Work request — Each line below has to be set down again exactly.

Extracted information —
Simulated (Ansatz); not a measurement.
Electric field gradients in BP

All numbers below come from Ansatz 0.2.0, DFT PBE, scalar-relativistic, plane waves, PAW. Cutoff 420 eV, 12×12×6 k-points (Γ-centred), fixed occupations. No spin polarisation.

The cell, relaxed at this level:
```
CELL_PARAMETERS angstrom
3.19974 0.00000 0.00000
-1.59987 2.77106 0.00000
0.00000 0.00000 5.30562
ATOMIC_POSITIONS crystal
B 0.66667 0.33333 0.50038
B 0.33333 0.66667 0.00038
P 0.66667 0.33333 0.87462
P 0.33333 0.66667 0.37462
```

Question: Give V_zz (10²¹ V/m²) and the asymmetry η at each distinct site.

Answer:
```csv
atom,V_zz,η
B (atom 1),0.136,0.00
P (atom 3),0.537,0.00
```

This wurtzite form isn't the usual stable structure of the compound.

Written solution —
Simulated (Ansatz); not a measurement.
Electric field gradients in BP

All numbers below come from Ansatz 0.2.0, DFT PBE, scalar-relativistic, plane waves, PAW. Cutoff 420 eV, 12×12×6 k-points (Γ-centred), fixed occupations. No spin polarisation.

The cell, relaxed at this level:
```
CELL_PARAMETERS angstrom
3.19974 0.00000 0.00000
-1.59987 2.77106 0.00000
0.00000 0.00000 5.30562
ATOMIC_POSITIONS crystal
B 0.66667 0.33333 0.50038
B 0.33333 0.66667 0.00038
P 0.66667 0.33333 0.87462
P 0.33333 0.66667 0.37462
```

Question: Give V_zz (10²¹ V/m²) and the asymmetry η at each distinct site.

Answer:
```csv
atom,V_zz,η
B (atom 1),0.136,0.00
P (atom 3),0.537,0.00
```

This wurtzite form isn't the usual stable structure of the compound.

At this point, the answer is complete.